· · · · · · ·

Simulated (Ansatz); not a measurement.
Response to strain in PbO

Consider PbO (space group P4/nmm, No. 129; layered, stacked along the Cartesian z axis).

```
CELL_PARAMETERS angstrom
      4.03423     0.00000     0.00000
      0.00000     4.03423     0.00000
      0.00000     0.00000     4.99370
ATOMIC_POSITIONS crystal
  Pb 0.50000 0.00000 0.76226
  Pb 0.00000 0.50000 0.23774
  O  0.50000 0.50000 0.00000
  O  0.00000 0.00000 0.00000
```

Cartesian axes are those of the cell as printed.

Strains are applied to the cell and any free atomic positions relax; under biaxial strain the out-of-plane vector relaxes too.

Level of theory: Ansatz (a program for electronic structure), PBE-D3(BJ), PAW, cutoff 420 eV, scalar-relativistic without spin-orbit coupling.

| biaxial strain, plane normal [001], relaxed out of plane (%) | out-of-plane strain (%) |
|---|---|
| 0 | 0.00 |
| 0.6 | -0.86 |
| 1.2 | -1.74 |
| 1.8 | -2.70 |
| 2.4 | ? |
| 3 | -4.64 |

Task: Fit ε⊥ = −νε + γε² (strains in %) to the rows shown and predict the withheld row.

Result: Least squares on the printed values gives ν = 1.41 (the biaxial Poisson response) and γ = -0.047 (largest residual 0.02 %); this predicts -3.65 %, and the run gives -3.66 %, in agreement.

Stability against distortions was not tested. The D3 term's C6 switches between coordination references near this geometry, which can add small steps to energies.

· · · · · · ·

Work item - Repeat each entry above exactly as it appears.

Task output -
Simulated (Ansatz); not a measurement.
Response to strain in PbO

Consider PbO (space group P4/nmm, No. 129; layered, stacked along the Cartesian z axis).

```
CELL_PARAMETERS angstrom
      4.03423     0.00000     0.00000
      0.00000     4.03423     0.00000
      0.00000     0.00000     4.99370
ATOMIC_POSITIONS crystal
  Pb 0.50000 0.00000 0.76226
  Pb 0.00000 0.50000 0.23774
  O  0.50000 0.50000 0.00000
  O  0.00000 0.00000 0.00000
```

Cartesian axes are those of the cell as printed.

Strains are applied to the cell and any free atomic positions relax; under biaxial strain the out-of-plane vector relaxes too.

Level of theory: Ansatz (a program for electronic structure), PBE-D3(BJ), PAW, cutoff 420 eV, scalar-relativistic without spin-orbit coupling.

| biaxial strain, plane normal [001], relaxed out of plane (%) | out-of-plane strain (%) |
|---|---|
| 0 | 0.00 |
| 0.6 | -0.86 |
| 1.2 | -1.74 |
| 1.8 | -2.70 |
| 2.4 | ? |
| 3 | -4.64 |

Task: Fit ε⊥ = −νε + γε² (strains in %) to the rows shown and predict the withheld row.

Result: Least squares on the printed values gives ν = 1.41 (the biaxial Poisson response) and γ = -0.047 (largest residual 0.02 %); this predicts -3.65 %, and the run gives -3.66 %, in agreement.

Stability against distortions was not tested. The D3 term's C6 switches between coordination references near this geometry, which can add small steps to energies.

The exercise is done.